((

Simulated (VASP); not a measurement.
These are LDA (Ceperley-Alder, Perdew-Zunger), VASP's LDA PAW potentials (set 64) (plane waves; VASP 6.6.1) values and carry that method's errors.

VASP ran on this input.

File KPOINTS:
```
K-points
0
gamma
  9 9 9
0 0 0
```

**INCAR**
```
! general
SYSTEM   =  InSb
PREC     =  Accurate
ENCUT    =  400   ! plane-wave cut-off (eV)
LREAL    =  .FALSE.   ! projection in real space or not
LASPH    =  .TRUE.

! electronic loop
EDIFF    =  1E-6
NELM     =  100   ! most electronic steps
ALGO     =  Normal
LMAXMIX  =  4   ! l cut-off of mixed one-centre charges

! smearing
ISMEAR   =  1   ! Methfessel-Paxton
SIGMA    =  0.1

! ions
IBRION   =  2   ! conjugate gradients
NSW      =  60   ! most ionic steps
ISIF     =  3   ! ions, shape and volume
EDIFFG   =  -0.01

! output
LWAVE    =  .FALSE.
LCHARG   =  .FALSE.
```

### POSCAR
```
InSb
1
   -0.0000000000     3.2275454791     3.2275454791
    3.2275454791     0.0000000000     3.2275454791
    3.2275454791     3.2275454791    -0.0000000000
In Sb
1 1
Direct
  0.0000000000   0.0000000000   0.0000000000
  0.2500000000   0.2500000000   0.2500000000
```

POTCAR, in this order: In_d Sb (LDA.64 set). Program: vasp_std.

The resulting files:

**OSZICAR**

))

REQUIREMENT: Exactly as written, please reproduce the lines from the first line of the data to the line containing "POTCAR, in this", inclusive, and nothing else.

EXPECTED ANSWER:
Simulated (VASP); not a measurement.
These are LDA (Ceperley-Alder, Perdew-Zunger), VASP's LDA PAW potentials (set 64) (plane waves; VASP 6.6.1) values and carry that method's errors.

VASP ran on this input.

File KPOINTS:
```
K-points
0
gamma
  9 9 9
0 0 0
```

**INCAR**
```
! general
SYSTEM   =  InSb
PREC     =  Accurate
ENCUT    =  400   ! plane-wave cut-off (eV)
LREAL    =  .FALSE.   ! projection in real space or not
LASPH    =  .TRUE.

! electronic loop
EDIFF    =  1E-6
NELM     =  100   ! most electronic steps
ALGO     =  Normal
LMAXMIX  =  4   ! l cut-off of mixed one-centre charges

! smearing
ISMEAR   =  1   ! Methfessel-Paxton
SIGMA    =  0.1

! ions
IBRION   =  2   ! conjugate gradients
NSW      =  60   ! most ionic steps
ISIF     =  3   ! ions, shape and volume
EDIFFG   =  -0.01

! output
LWAVE    =  .FALSE.
LCHARG   =  .FALSE.
```

### POSCAR
```
InSb
1
   -0.0000000000     3.2275454791     3.2275454791
    3.2275454791     0.0000000000     3.2275454791
    3.2275454791     3.2275454791    -0.0000000000
In Sb
1 1
Direct
  0.0000000000   0.0000000000   0.0000000000
  0.2500000000   0.2500000000   0.2500000000
```

POTCAR, in this order: In_d Sb (LDA.64 set). Program: vasp_std.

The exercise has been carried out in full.